▸ Work task
Return all of the material, keeping each line exactly as it is.

============

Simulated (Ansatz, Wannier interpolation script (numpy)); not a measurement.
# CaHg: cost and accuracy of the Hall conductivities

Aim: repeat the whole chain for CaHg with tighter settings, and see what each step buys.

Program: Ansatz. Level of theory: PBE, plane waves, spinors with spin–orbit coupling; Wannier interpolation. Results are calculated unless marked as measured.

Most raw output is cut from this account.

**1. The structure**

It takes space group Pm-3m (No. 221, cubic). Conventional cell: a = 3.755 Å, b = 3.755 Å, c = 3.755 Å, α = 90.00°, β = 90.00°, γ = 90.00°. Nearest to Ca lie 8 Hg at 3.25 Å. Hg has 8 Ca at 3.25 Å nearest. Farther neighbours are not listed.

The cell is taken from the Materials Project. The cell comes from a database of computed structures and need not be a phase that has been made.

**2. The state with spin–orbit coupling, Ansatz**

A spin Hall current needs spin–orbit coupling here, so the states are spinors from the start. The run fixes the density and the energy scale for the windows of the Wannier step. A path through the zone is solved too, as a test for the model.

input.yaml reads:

============

▸ Response box
Simulated (Ansatz, Wannier interpolation script (numpy)); not a measurement.
# CaHg: cost and accuracy of the Hall conductivities

Aim: repeat the whole chain for CaHg with tighter settings, and see what each step buys.

Program: Ansatz. Level of theory: PBE, plane waves, spinors with spin–orbit coupling; Wannier interpolation. Results are calculated unless marked as measured.

Most raw output is cut from this account.

**1. The structure**

It takes space group Pm-3m (No. 221, cubic). Conventional cell: a = 3.755 Å, b = 3.755 Å, c = 3.755 Å, α = 90.00°, β = 90.00°, γ = 90.00°. Nearest to Ca lie 8 Hg at 3.25 Å. Hg has 8 Ca at 3.25 Å nearest. Farther neighbours are not listed.

The cell is taken from the Materials Project. The cell comes from a database of computed structures and need not be a phase that has been made.

**2. The state with spin–orbit coupling, Ansatz**

A spin Hall current needs spin–orbit coupling here, so the states are spinors from the start. The run fixes the density and the energy scale for the windows of the Wannier step. A path through the zone is solved too, as a test for the model.

input.yaml reads:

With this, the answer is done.